#### [ACTION ITEM]
Looking at the listing below, retype exactly the lines starting at the one containing "Drawn: filled contours, dots" and ending at the one containing "- All energies", both included, and nothing else.

[Start of Attachment]

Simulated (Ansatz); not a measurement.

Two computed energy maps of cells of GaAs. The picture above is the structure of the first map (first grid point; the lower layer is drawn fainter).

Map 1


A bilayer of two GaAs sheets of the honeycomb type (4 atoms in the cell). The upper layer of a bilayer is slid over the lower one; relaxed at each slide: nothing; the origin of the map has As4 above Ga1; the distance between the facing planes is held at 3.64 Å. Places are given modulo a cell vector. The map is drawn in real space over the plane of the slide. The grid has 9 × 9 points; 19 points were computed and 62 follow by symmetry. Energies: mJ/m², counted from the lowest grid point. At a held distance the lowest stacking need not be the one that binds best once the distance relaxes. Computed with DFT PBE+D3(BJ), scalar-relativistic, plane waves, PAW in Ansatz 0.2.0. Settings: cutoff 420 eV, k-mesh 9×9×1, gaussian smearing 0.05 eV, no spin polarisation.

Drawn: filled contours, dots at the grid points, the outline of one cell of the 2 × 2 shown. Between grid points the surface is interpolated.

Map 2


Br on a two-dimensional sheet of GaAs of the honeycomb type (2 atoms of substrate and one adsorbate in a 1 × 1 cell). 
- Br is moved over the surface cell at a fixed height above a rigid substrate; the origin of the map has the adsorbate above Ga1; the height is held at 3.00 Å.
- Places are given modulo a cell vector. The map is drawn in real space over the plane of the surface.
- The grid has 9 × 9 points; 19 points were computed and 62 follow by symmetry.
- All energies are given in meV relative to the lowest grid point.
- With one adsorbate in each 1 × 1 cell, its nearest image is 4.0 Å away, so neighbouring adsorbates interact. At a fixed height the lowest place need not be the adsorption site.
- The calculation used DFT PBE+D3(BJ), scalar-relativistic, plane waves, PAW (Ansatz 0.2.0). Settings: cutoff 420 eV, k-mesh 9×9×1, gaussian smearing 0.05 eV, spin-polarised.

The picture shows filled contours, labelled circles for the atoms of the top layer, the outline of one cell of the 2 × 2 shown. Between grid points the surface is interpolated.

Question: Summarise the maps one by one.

[End of Attachment]

#### [WRITTEN RESPONSE]
Drawn: filled contours, dots at the grid points, the outline of one cell of the 2 × 2 shown. Between grid points the surface is interpolated.

Map 2


Br on a two-dimensional sheet of GaAs of the honeycomb type (2 atoms of substrate and one adsorbate in a 1 × 1 cell). 
- Br is moved over the surface cell at a fixed height above a rigid substrate; the origin of the map has the adsorbate above Ga1; the height is held at 3.00 Å.
- Places are given modulo a cell vector. The map is drawn in real space over the plane of the surface.
- The grid has 9 × 9 points; 19 points were computed and 62 follow by symmetry.
- All energies are given in meV relative to the lowest grid point.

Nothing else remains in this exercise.